* WORK ITEM *
It is required that all of the data be written out exactly.

* GIVEN DATA *
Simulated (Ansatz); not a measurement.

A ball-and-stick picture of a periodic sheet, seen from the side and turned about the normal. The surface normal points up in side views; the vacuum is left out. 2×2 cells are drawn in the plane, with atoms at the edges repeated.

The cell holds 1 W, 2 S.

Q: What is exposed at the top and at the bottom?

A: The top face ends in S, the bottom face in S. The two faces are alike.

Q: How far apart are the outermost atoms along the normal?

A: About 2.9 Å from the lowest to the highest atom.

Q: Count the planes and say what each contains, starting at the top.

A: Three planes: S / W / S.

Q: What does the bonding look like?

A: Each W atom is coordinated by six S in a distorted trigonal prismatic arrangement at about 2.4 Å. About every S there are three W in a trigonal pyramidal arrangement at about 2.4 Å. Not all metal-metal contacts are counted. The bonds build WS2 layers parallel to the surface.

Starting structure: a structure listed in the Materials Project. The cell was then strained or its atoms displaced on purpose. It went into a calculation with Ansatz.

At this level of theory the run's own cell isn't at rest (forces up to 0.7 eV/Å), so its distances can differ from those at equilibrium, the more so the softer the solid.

* WRITTEN ANSWER *
Simulated (Ansatz); not a measurement.

A ball-and-stick picture of a periodic sheet, seen from the side and turned about the normal. The surface normal points up in side views; the vacuum is left out. 2×2 cells are drawn in the plane, with atoms at the edges repeated.

The cell holds 1 W, 2 S.

Q: What is exposed at the top and at the bottom?

A: The top face ends in S, the bottom face in S. The two faces are alike.

Q: How far apart are the outermost atoms along the normal?

A: About 2.9 Å from the lowest to the highest atom.

Q: Count the planes and say what each contains, starting at the top.

A: Three planes: S / W / S.

Q: What does the bonding look like?

A: Each W atom is coordinated by six S in a distorted trigonal prismatic arrangement at about 2.4 Å. About every S there are three W in a trigonal pyramidal arrangement at about 2.4 Å. Not all metal-metal contacts are counted. The bonds build WS2 layers parallel to the surface.

Starting structure: a structure listed in the Materials Project. The cell was then strained or its atoms displaced on purpose. It went into a calculation with Ansatz.

At this level of theory the run's own cell isn't at rest (forces up to 0.7 eV/Å), so its distances can differ from those at equilibrium, the more so the softer the solid.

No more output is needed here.